WORK INSTRUCTION → Output the listing in full. Every line stays exactly as it is.

::: LISTED RECORDS

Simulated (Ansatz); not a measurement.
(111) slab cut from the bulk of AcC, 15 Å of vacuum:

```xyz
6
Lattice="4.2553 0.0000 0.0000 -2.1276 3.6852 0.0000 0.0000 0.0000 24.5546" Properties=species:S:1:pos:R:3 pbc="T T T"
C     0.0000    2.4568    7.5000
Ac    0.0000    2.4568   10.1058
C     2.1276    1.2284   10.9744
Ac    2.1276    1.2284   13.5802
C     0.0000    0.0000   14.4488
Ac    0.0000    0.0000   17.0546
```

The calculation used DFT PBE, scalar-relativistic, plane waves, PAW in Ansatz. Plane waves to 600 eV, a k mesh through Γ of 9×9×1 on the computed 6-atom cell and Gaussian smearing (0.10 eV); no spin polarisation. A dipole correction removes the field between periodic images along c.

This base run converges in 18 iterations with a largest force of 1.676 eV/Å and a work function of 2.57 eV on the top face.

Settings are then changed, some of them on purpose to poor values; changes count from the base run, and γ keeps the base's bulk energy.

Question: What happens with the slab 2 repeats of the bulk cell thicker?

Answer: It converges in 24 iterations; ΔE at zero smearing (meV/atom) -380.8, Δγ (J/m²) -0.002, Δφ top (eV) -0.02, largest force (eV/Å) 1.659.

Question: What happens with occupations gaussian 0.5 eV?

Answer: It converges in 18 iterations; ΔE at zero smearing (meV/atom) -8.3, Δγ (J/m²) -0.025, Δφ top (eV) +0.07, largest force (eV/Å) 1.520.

::::::

TASK RESPONSE →
Simulated (Ansatz); not a measurement.
(111) slab cut from the bulk of AcC, 15 Å of vacuum:

```xyz
6
Lattice="4.2553 0.0000 0.0000 -2.1276 3.6852 0.0000 0.0000 0.0000 24.5546" Properties=species:S:1:pos:R:3 pbc="T T T"
C     0.0000    2.4568    7.5000
Ac    0.0000    2.4568   10.1058
C     2.1276    1.2284   10.9744
Ac    2.1276    1.2284   13.5802
C     0.0000    0.0000   14.4488
Ac    0.0000    0.0000   17.0546
```

The calculation used DFT PBE, scalar-relativistic, plane waves, PAW in Ansatz. Plane waves to 600 eV, a k mesh through Γ of 9×9×1 on the computed 6-atom cell and Gaussian smearing (0.10 eV); no spin polarisation. A dipole correction removes the field between periodic images along c.

This base run converges in 18 iterations with a largest force of 1.676 eV/Å and a work function of 2.57 eV on the top face.

Settings are then changed, some of them on purpose to poor values; changes count from the base run, and γ keeps the base's bulk energy.

Question: What happens with the slab 2 repeats of the bulk cell thicker?

Answer: It converges in 24 iterations; ΔE at zero smearing (meV/atom) -380.8, Δγ (J/m²) -0.002, Δφ top (eV) -0.02, largest force (eV/Å) 1.659.

Question: What happens with occupations gaussian 0.5 eV?

Answer: It converges in 18 iterations; ΔE at zero smearing (meV/atom) -8.3, Δγ (J/m²) -0.025, Δφ top (eV) +0.07, largest force (eV/Å) 1.520.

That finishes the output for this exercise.